STUDY MATERIAL Start Marker

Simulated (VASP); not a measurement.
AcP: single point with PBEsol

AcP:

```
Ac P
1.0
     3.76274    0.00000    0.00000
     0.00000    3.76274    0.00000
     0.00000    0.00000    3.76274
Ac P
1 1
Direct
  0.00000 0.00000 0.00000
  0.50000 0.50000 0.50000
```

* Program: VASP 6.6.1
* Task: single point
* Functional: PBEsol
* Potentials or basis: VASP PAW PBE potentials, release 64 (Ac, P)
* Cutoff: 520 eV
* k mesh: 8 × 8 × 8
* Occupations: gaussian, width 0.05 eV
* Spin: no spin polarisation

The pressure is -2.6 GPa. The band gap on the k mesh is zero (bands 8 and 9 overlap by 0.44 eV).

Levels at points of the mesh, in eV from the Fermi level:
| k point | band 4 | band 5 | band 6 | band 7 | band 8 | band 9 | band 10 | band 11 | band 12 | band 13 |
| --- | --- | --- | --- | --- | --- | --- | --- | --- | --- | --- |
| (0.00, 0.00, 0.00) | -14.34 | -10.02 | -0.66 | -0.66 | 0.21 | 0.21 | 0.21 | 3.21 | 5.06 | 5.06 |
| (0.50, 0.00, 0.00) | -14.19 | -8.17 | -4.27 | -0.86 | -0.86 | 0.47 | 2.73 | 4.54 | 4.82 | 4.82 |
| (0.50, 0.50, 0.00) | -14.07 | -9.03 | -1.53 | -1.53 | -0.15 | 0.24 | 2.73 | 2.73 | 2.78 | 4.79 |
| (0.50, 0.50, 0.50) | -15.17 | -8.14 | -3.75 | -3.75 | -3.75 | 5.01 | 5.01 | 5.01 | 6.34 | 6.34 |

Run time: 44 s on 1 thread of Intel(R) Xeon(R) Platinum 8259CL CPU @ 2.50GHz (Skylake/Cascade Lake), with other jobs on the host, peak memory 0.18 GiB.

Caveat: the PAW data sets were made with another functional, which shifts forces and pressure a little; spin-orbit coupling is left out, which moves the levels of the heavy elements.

STUDY MATERIAL End Marker

Reproduce word for word the lines of the records above, beginning at the first and ending with the line where "Run time: 44" appears, and nothing past it.

Simulated (VASP); not a measurement.
AcP: single point with PBEsol

AcP:

```
Ac P
1.0
     3.76274    0.00000    0.00000
     0.00000    3.76274    0.00000
     0.00000    0.00000    3.76274
Ac P
1 1
Direct
  0.00000 0.00000 0.00000
  0.50000 0.50000 0.50000
```

* Program: VASP 6.6.1
* Task: single point
* Functional: PBEsol
* Potentials or basis: VASP PAW PBE potentials, release 64 (Ac, P)
* Cutoff: 520 eV
* k mesh: 8 × 8 × 8
* Occupations: gaussian, width 0.05 eV
* Spin: no spin polarisation

The pressure is -2.6 GPa. The band gap on the k mesh is zero (bands 8 and 9 overlap by 0.44 eV).

Levels at points of the mesh, in eV from the Fermi level:
| k point | band 4 | band 5 | band 6 | band 7 | band 8 | band 9 | band 10 | band 11 | band 12 | band 13 |
| --- | --- | --- | --- | --- | --- | --- | --- | --- | --- | --- |
| (0.00, 0.00, 0.00) | -14.34 | -10.02 | -0.66 | -0.66 | 0.21 | 0.21 | 0.21 | 3.21 | 5.06 | 5.06 |
| (0.50, 0.00, 0.00) | -14.19 | -8.17 | -4.27 | -0.86 | -0.86 | 0.47 | 2.73 | 4.54 | 4.82 | 4.82 |
| (0.50, 0.50, 0.00) | -14.07 | -9.03 | -1.53 | -1.53 | -0.15 | 0.24 | 2.73 | 2.73 | 2.78 | 4.79 |
| (0.50, 0.50, 0.50) | -15.17 | -8.14 | -3.75 | -3.75 | -3.75 | 5.01 | 5.01 | 5.01 | 6.34 | 6.34 |

Run time: 44 s on 1 thread of Intel(R) Xeon(R) Platinum 8259CL CPU @ 2.50GHz (Skylake/Cascade Lake), with other jobs on the host, peak memory 0.18 GiB.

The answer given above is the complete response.